+++ AVAILABLE DATA

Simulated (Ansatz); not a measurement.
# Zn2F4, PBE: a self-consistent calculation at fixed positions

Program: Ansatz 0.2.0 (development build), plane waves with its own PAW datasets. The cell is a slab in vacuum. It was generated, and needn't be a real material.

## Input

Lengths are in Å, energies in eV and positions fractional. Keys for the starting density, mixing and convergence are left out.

++++++

[WORK ORDER]:
Repeat exactly the lines of the listing from its first line through the line that holds "Program: Ansatz 0.2.0". Nothing else should appear.

[ANSWER SPACE]:
Simulated (Ansatz); not a measurement.
# Zn2F4, PBE: a self-consistent calculation at fixed positions

Program: Ansatz 0.2.0 (development build), plane waves with its own PAW datasets. The cell is a slab in vacuum. It was generated, and needn't be a real material.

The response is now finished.